§ ASSIGNED TASK: Beginning with the first line, please return the entries exactly through the line that contains "Aim: compute the", and leave out all later lines.

##### DATASET ENTRIES

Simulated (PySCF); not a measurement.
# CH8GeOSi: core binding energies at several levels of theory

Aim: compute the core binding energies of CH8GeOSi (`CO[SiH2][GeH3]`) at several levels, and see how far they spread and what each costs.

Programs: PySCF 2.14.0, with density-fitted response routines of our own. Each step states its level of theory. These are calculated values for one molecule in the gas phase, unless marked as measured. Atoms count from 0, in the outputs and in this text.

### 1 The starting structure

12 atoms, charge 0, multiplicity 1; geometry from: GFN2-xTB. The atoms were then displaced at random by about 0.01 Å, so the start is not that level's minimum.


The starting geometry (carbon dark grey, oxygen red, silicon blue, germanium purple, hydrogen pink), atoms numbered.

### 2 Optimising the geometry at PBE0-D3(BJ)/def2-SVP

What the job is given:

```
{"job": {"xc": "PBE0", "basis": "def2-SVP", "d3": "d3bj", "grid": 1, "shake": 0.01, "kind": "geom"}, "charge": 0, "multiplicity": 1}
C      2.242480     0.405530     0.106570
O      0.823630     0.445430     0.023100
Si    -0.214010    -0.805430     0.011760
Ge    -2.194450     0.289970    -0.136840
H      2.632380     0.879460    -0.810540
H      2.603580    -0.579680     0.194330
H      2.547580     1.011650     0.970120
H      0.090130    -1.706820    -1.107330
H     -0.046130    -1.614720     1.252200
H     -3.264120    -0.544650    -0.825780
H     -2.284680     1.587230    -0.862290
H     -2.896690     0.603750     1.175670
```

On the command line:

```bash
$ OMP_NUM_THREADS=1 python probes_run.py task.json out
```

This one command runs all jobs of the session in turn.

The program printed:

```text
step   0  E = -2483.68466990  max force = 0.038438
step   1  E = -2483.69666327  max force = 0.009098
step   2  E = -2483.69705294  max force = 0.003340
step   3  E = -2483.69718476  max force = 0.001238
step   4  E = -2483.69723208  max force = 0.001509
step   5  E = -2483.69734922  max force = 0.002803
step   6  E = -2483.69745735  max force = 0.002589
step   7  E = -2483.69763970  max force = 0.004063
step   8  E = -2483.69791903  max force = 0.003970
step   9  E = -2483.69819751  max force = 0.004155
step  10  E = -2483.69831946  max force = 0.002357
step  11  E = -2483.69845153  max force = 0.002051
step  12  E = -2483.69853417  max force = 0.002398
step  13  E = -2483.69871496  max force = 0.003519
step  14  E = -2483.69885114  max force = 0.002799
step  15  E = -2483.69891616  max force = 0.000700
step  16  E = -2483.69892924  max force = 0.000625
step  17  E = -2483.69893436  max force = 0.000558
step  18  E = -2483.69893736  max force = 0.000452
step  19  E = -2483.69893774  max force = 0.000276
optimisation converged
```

##########

§ TASK RESULT:
Simulated (PySCF); not a measurement.
# CH8GeOSi: core binding energies at several levels of theory

Aim: compute the core binding energies of CH8GeOSi (`CO[SiH2][GeH3]`) at several levels, and see how far they spread and what each costs.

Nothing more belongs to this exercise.